**Entries shown:**
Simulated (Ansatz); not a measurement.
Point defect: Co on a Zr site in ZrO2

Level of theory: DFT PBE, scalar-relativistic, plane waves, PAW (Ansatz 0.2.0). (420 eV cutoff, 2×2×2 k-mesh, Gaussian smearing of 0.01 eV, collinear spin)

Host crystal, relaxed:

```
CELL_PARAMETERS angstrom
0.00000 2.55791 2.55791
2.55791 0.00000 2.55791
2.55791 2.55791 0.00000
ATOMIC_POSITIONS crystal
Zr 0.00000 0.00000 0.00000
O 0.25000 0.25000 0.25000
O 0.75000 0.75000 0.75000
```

**Work task:**
Word for word, write out all the lines shown above.

**Task solution:**
Simulated (Ansatz); not a measurement.
Point defect: Co on a Zr site in ZrO2

Level of theory: DFT PBE, scalar-relativistic, plane waves, PAW (Ansatz 0.2.0). (420 eV cutoff, 2×2×2 k-mesh, Gaussian smearing of 0.01 eV, collinear spin)

Host crystal, relaxed:

```
CELL_PARAMETERS angstrom
0.00000 2.55791 2.55791
2.55791 0.00000 2.55791
2.55791 2.55791 0.00000
ATOMIC_POSITIONS crystal
Zr 0.00000 0.00000 0.00000
O 0.25000 0.25000 0.25000
O 0.75000 0.75000 0.75000
```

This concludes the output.